▸ EXCERPTED RECORDS
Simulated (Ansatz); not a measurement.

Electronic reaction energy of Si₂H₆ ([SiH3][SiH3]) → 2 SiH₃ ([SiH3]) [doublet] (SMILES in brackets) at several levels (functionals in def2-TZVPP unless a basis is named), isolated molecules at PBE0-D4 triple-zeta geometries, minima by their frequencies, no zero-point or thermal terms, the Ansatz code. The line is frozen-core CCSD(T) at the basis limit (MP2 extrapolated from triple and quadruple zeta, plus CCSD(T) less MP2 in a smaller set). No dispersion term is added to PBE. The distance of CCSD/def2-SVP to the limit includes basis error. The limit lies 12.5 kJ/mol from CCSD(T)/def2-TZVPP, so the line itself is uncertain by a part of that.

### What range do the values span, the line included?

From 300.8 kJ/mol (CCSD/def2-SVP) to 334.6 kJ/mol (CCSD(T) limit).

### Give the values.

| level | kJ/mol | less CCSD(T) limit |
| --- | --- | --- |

▸ ACTIVITY
Write out the entire listing exactly.

▸ ANSWER BOX
Simulated (Ansatz); not a measurement.

Electronic reaction energy of Si₂H₆ ([SiH3][SiH3]) → 2 SiH₃ ([SiH3]) [doublet] (SMILES in brackets) at several levels (functionals in def2-TZVPP unless a basis is named), isolated molecules at PBE0-D4 triple-zeta geometries, minima by their frequencies, no zero-point or thermal terms, the Ansatz code. The line is frozen-core CCSD(T) at the basis limit (MP2 extrapolated from triple and quadruple zeta, plus CCSD(T) less MP2 in a smaller set). No dispersion term is added to PBE. The distance of CCSD/def2-SVP to the limit includes basis error. The limit lies 12.5 kJ/mol from CCSD(T)/def2-TZVPP, so the line itself is uncertain by a part of that.

### What range do the values span, the line included?

From 300.8 kJ/mol (CCSD/def2-SVP) to 334.6 kJ/mol (CCSD(T) limit).

### Give the values.

| level | kJ/mol | less CCSD(T) limit |
| --- | --- | --- |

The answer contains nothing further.